==== EXTRACTED ENTRIES ====

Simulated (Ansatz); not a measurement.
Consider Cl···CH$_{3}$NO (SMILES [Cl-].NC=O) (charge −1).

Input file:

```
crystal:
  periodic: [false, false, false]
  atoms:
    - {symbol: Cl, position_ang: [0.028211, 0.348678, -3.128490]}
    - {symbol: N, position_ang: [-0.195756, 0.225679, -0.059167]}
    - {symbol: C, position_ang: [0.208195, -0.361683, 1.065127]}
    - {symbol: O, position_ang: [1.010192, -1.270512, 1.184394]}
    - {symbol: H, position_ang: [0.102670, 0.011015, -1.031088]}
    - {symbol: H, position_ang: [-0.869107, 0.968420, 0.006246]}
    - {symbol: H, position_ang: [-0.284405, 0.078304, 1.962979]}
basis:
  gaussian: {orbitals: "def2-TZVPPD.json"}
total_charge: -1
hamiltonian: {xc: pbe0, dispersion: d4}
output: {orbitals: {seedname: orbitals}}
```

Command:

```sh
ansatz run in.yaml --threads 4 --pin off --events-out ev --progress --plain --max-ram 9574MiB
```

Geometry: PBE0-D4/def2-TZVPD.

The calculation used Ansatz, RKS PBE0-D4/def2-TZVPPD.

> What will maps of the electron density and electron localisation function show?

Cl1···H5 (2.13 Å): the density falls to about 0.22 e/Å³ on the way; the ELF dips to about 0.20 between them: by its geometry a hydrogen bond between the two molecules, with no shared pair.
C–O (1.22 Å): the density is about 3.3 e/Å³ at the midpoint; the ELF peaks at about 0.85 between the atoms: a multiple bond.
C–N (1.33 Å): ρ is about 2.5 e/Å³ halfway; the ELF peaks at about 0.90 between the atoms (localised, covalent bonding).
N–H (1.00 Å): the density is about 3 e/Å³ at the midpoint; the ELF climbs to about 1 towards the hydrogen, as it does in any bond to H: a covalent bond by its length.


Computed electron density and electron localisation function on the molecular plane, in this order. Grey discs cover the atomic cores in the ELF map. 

====

■ **EXERCISE**
Please output exactly the lines between the one holding "[Cl-].NC=O) (charge −1)." and the one holding "localisation function show?" in the records above, inclusive, and nothing more.

■ **RESULT**
Consider Cl···CH$_{3}$NO (SMILES [Cl-].NC=O) (charge −1).

Input file:

```
crystal:
  periodic: [false, false, false]
  atoms:
    - {symbol: Cl, position_ang: [0.028211, 0.348678, -3.128490]}
    - {symbol: N, position_ang: [-0.195756, 0.225679, -0.059167]}
    - {symbol: C, position_ang: [0.208195, -0.361683, 1.065127]}
    - {symbol: O, position_ang: [1.010192, -1.270512, 1.184394]}
    - {symbol: H, position_ang: [0.102670, 0.011015, -1.031088]}
    - {symbol: H, position_ang: [-0.869107, 0.968420, 0.006246]}
    - {symbol: H, position_ang: [-0.284405, 0.078304, 1.962979]}
basis:
  gaussian: {orbitals: "def2-TZVPPD.json"}
total_charge: -1
hamiltonian: {xc: pbe0, dispersion: d4}
output: {orbitals: {seedname: orbitals}}
```

Command:

```sh
ansatz run in.yaml --threads 4 --pin off --events-out ev --progress --plain --max-ram 9574MiB
```

Geometry: PBE0-D4/def2-TZVPD.

The calculation used Ansatz, RKS PBE0-D4/def2-TZVPPD.

> What will maps of the electron density and electron localisation function show?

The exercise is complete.